:: Work task ::
Only one stretch of the data below is needed. Output the lines from the one with "-2.44 | -1.25 |" up to and including the one with "-11.6 | 6.43 |", exactly as they stand.

Top of Data for review

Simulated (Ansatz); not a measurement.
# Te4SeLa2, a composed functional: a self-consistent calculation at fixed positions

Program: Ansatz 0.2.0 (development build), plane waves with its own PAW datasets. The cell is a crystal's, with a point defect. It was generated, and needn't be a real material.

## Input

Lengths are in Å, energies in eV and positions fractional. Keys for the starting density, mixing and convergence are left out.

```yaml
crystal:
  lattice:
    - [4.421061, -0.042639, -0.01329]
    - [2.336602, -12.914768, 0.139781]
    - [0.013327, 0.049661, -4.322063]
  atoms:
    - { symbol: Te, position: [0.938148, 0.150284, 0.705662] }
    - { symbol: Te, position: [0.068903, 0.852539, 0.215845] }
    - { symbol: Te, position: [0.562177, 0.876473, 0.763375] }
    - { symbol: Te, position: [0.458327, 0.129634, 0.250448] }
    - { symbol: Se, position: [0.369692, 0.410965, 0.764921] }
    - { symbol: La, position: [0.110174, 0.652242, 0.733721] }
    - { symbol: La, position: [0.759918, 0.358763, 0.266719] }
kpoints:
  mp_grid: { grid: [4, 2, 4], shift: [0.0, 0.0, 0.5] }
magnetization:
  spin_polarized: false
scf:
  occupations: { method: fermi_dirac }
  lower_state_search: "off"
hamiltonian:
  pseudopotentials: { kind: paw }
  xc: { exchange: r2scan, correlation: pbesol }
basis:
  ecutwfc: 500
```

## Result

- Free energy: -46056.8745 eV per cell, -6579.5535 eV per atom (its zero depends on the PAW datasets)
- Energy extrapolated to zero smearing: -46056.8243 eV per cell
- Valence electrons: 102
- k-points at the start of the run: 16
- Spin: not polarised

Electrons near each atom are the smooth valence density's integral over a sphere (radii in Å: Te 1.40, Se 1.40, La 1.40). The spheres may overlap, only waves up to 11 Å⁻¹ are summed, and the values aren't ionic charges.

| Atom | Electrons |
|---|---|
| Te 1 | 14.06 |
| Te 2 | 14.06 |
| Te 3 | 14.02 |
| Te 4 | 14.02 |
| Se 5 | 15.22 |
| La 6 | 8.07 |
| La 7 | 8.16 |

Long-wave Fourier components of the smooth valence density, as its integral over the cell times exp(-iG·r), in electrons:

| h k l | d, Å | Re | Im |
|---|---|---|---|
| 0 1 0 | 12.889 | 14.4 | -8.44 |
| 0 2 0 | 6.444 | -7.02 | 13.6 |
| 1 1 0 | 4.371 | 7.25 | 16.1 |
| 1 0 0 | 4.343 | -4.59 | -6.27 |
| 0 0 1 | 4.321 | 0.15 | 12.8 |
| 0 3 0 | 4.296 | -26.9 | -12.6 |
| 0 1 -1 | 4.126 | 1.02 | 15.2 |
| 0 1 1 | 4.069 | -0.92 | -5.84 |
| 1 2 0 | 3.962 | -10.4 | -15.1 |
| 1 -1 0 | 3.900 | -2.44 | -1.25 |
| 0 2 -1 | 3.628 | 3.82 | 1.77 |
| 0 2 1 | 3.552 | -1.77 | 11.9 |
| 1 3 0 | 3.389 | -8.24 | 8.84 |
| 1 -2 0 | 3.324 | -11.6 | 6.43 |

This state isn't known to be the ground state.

Bottom of Data for review

:: Task answer ::
| 1 -1 0 | 3.900 | -2.44 | -1.25 |
| 0 2 -1 | 3.628 | 3.82 | 1.77 |
| 0 2 1 | 3.552 | -1.77 | 11.9 |
| 1 3 0 | 3.389 | -8.24 | 8.84 |
| 1 -2 0 | 3.324 | -11.6 | 6.43 |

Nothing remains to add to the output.